Entries supplied —
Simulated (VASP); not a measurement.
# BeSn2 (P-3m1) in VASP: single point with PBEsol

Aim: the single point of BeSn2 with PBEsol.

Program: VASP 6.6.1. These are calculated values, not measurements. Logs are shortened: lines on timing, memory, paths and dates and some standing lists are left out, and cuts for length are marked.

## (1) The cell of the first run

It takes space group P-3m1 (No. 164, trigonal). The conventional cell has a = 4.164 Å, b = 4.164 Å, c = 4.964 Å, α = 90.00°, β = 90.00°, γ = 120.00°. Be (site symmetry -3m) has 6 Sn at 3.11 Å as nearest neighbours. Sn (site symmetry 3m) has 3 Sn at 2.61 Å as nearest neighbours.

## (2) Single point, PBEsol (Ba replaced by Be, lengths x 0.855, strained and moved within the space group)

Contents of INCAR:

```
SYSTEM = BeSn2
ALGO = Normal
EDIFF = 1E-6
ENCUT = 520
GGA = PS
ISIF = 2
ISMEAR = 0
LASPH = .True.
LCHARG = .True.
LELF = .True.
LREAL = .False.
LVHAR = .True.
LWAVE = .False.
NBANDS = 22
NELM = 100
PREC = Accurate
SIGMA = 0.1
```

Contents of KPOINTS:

Task item — Write out all the material exactly.

Written answer —
Simulated (VASP); not a measurement.
# BeSn2 (P-3m1) in VASP: single point with PBEsol

Aim: the single point of BeSn2 with PBEsol.

Program: VASP 6.6.1. These are calculated values, not measurements. Logs are shortened: lines on timing, memory, paths and dates and some standing lists are left out, and cuts for length are marked.

## (1) The cell of the first run

It takes space group P-3m1 (No. 164, trigonal). The conventional cell has a = 4.164 Å, b = 4.164 Å, c = 4.964 Å, α = 90.00°, β = 90.00°, γ = 120.00°. Be (site symmetry -3m) has 6 Sn at 3.11 Å as nearest neighbours. Sn (site symmetry 3m) has 3 Sn at 2.61 Å as nearest neighbours.

## (2) Single point, PBEsol (Ba replaced by Be, lengths x 0.855, strained and moved within the space group)

Contents of INCAR:

```
SYSTEM = BeSn2
ALGO = Normal
EDIFF = 1E-6
ENCUT = 520
GGA = PS
ISIF = 2
ISMEAR = 0
LASPH = .True.
LCHARG = .True.
LELF = .True.
LREAL = .False.
LVHAR = .True.
LWAVE = .False.
NBANDS = 22
NELM = 100
PREC = Accurate
SIGMA = 0.1
```

Contents of KPOINTS:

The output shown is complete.